* **Data listing**
################

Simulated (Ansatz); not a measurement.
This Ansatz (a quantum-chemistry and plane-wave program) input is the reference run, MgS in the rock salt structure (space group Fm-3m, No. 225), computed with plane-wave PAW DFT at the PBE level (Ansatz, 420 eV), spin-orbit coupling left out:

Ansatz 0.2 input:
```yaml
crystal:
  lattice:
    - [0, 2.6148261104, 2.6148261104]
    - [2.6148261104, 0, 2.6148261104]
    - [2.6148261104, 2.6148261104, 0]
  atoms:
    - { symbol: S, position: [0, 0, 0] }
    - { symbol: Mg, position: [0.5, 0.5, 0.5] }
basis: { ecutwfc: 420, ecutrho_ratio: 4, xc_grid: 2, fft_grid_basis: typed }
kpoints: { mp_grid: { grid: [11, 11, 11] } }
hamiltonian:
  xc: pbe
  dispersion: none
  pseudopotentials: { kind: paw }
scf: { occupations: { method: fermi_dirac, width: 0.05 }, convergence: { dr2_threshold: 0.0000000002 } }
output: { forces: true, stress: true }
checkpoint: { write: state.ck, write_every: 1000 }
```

################

* **Work item**
Take the entries above and copy them out exactly.

* **Problem solution**
Simulated (Ansatz); not a measurement.
This Ansatz (a quantum-chemistry and plane-wave program) input is the reference run, MgS in the rock salt structure (space group Fm-3m, No. 225), computed with plane-wave PAW DFT at the PBE level (Ansatz, 420 eV), spin-orbit coupling left out:

Ansatz 0.2 input:
```yaml
crystal:
  lattice:
    - [0, 2.6148261104, 2.6148261104]
    - [2.6148261104, 0, 2.6148261104]
    - [2.6148261104, 2.6148261104, 0]
  atoms:
    - { symbol: S, position: [0, 0, 0] }
    - { symbol: Mg, position: [0.5, 0.5, 0.5] }
basis: { ecutwfc: 420, ecutrho_ratio: 4, xc_grid: 2, fft_grid_basis: typed }
kpoints: { mp_grid: { grid: [11, 11, 11] } }
hamiltonian:
  xc: pbe
  dispersion: none
  pseudopotentials: { kind: paw }
scf: { occupations: { method: fermi_dirac, width: 0.05 }, convergence: { dr2_threshold: 0.0000000002 } }
output: { forces: true, stress: true }
checkpoint: { write: state.ck, write_every: 1000 }
```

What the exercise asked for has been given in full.